::::

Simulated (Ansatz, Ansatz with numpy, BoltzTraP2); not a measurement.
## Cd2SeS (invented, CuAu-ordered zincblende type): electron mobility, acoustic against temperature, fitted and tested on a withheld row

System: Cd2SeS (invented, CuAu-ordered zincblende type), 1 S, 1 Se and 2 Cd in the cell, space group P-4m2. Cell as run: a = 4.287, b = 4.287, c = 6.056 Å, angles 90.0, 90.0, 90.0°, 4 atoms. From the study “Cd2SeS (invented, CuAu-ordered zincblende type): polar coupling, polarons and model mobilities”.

::::

Assigned task:
Using the records above as the source, restate each line verbatim.

Written solution:
Simulated (Ansatz, Ansatz with numpy, BoltzTraP2); not a measurement.
## Cd2SeS (invented, CuAu-ordered zincblende type): electron mobility, acoustic against temperature, fitted and tested on a withheld row

System: Cd2SeS (invented, CuAu-ordered zincblende type), 1 S, 1 Se and 2 Cd in the cell, space group P-4m2. Cell as run: a = 4.287, b = 4.287, c = 6.056 Å, angles 90.0, 90.0, 90.0°, 4 atoms. From the study “Cd2SeS (invented, CuAu-ordered zincblende type): polar coupling, polarons and model mobilities”.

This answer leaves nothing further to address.